==============================

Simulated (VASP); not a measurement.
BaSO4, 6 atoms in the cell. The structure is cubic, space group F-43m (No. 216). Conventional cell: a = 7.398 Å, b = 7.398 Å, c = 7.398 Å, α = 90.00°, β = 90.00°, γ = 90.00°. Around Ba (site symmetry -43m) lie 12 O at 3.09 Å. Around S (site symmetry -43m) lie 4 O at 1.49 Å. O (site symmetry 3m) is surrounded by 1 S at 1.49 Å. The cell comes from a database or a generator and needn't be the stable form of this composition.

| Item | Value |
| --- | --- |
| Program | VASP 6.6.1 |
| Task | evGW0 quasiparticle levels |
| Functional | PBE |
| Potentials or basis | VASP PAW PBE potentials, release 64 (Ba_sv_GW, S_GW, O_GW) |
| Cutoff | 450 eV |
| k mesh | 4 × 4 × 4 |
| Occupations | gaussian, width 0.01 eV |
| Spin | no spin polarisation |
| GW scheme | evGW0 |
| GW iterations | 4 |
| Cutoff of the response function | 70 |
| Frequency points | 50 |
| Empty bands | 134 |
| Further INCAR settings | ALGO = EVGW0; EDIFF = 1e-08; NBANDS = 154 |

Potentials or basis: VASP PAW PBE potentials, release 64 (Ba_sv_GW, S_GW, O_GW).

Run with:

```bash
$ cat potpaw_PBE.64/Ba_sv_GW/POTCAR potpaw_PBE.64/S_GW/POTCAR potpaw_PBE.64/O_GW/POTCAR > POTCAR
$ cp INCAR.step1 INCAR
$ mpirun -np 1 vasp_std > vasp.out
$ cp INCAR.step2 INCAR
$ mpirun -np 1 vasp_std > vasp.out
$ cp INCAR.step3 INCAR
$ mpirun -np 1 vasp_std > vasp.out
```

==============================

● Work request: Looking back over the data above, restate word for word the lines that begin at the line with "BaSO4, 6 atoms" and end at the line with "NBANDS = 154 |", inclusive.

● Answer space:
BaSO4, 6 atoms in the cell. The structure is cubic, space group F-43m (No. 216). Conventional cell: a = 7.398 Å, b = 7.398 Å, c = 7.398 Å, α = 90.00°, β = 90.00°, γ = 90.00°. Around Ba (site symmetry -43m) lie 12 O at 3.09 Å. Around S (site symmetry -43m) lie 4 O at 1.49 Å. O (site symmetry 3m) is surrounded by 1 S at 1.49 Å. The cell comes from a database or a generator and needn't be the stable form of this composition.

| Item | Value |
| --- | --- |
| Program | VASP 6.6.1 |
| Task | evGW0 quasiparticle levels |
| Functional | PBE |
| Potentials or basis | VASP PAW PBE potentials, release 64 (Ba_sv_GW, S_GW, O_GW) |
| Cutoff | 450 eV |
| k mesh | 4 × 4 × 4 |
| Occupations | gaussian, width 0.01 eV |
| Spin | no spin polarisation |
| GW scheme | evGW0 |
| GW iterations | 4 |
| Cutoff of the response function | 70 |
| Frequency points | 50 |
| Empty bands | 134 |
| Further INCAR settings | ALGO = EVGW0; EDIFF = 1e-08; NBANDS = 154 |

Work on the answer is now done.